__Work item__
Everything from the first line of the records to the line containing "Method: DFT PBE, scalar-relativistic, plane", inclusive, is to be extracted exactly, and nothing more.

*****

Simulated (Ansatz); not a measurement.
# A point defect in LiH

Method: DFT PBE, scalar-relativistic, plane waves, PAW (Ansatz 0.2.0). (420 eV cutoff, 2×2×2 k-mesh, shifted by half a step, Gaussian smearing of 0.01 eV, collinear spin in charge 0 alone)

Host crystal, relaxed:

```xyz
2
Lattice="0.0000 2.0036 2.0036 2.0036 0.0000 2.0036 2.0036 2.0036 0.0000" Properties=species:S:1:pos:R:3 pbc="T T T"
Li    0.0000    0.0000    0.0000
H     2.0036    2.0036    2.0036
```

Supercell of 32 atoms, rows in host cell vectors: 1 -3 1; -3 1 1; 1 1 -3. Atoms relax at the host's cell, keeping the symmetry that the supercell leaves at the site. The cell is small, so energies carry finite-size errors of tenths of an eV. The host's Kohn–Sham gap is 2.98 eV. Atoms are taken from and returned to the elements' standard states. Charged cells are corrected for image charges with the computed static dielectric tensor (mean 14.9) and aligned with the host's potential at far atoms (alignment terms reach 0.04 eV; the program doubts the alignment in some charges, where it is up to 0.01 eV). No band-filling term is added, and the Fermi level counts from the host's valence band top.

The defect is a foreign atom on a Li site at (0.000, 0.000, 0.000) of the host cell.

*****

__Your response__
Simulated (Ansatz); not a measurement.
# A point defect in LiH

Method: DFT PBE, scalar-relativistic, plane waves, PAW (Ansatz 0.2.0). (420 eV cutoff, 2×2×2 k-mesh, shifted by half a step, Gaussian smearing of 0.01 eV, collinear spin in charge 0 alone)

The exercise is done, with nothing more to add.